#### DATASET
######

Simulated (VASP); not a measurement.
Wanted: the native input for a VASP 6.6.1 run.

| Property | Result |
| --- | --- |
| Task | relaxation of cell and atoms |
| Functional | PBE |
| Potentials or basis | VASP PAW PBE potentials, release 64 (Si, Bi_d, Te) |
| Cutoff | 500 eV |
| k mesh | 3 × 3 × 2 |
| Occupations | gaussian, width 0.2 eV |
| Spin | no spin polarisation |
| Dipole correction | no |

######

#### WORK ITEM
Go through the listing above and repeat all of it exactly.

#### ANSWER SPACE
Simulated (VASP); not a measurement.
Wanted: the native input for a VASP 6.6.1 run.

| Property | Result |
| --- | --- |
| Task | relaxation of cell and atoms |
| Functional | PBE |
| Potentials or basis | VASP PAW PBE potentials, release 64 (Si, Bi_d, Te) |
| Cutoff | 500 eV |
| k mesh | 3 × 3 × 2 |
| Occupations | gaussian, width 0.2 eV |
| Spin | no spin polarisation |
| Dipole correction | no |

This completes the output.